> _SUPPLIED DATA_
■ ■ ■ ■ ■

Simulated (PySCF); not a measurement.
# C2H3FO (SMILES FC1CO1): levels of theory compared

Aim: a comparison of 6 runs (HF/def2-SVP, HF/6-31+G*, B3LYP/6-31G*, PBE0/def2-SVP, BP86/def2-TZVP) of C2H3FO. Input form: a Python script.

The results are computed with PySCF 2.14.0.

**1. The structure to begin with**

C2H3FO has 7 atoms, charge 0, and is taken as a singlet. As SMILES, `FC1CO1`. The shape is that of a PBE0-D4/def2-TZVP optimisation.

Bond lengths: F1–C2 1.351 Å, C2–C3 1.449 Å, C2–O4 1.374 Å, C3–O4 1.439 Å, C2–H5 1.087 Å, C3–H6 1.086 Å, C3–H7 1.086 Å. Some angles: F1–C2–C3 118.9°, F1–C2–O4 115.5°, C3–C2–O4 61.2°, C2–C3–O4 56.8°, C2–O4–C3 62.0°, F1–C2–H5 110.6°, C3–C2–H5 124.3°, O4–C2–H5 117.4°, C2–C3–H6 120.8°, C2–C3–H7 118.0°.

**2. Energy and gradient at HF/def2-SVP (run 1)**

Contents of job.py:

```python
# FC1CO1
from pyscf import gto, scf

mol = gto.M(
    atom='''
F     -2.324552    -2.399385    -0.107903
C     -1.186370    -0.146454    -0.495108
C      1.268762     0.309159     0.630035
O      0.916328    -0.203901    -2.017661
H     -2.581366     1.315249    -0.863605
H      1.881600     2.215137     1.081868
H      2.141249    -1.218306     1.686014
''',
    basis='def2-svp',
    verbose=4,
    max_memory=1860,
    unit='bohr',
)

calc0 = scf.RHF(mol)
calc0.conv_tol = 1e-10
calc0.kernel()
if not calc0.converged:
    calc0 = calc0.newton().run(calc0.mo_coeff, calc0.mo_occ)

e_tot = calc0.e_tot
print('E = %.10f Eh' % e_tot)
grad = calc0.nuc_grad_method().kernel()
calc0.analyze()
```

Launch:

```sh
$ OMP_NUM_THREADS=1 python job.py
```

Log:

■ ■ ■ ■ ■

> _ACTION ITEM_
Return the lines above precisely as they appear, beginning at the first line and ending at the line with "C2H3FO has 7", and nothing after it.

> _RESULT_
Simulated (PySCF); not a measurement.
# C2H3FO (SMILES FC1CO1): levels of theory compared

Aim: a comparison of 6 runs (HF/def2-SVP, HF/6-31+G*, B3LYP/6-31G*, PBE0/def2-SVP, BP86/def2-TZVP) of C2H3FO. Input form: a Python script.

The results are computed with PySCF 2.14.0.

**1. The structure to begin with**

C2H3FO has 7 atoms, charge 0, and is taken as a singlet. As SMILES, `FC1CO1`. The shape is that of a PBE0-D4/def2-TZVP optimisation.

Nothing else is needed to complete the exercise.